----------

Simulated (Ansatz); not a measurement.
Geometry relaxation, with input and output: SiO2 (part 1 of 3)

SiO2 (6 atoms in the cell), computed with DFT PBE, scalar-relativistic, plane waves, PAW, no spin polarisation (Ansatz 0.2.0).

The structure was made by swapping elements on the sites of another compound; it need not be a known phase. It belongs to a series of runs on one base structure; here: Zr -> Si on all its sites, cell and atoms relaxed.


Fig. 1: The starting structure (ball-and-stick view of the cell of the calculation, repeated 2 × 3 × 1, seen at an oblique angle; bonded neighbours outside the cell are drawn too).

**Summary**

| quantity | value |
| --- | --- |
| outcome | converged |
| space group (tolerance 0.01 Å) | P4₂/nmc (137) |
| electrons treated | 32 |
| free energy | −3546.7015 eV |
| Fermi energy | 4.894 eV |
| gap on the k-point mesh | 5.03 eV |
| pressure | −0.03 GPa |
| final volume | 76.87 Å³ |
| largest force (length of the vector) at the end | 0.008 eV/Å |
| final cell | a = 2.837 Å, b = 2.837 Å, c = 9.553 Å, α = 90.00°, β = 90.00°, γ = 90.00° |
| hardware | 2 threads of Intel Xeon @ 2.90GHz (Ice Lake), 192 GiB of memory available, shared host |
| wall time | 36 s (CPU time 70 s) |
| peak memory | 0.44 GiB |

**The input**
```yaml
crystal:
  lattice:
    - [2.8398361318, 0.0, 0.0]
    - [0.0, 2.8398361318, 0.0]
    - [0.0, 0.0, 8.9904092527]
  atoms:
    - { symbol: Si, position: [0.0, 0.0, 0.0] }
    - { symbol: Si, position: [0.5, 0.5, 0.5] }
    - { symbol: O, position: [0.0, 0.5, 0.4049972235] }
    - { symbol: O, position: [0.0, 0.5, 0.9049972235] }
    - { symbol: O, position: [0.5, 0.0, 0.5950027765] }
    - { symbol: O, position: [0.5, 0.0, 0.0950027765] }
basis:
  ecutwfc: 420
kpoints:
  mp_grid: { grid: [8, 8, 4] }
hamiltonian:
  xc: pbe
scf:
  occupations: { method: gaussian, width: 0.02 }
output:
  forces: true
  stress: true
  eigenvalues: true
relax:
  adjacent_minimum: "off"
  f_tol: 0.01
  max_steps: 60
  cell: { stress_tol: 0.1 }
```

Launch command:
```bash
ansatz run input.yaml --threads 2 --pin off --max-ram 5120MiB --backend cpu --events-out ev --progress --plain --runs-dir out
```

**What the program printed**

----------

Task item: Beginning at the first line of the records, give again each line exactly as written, ending with the line that contains "The structure was".

Exercise result:
Simulated (Ansatz); not a measurement.
Geometry relaxation, with input and output: SiO2 (part 1 of 3)

SiO2 (6 atoms in the cell), computed with DFT PBE, scalar-relativistic, plane waves, PAW, no spin polarisation (Ansatz 0.2.0).

The structure was made by swapping elements on the sites of another compound; it need not be a known phase. It belongs to a series of runs on one base structure; here: Zr -> Si on all its sites, cell and atoms relaxed.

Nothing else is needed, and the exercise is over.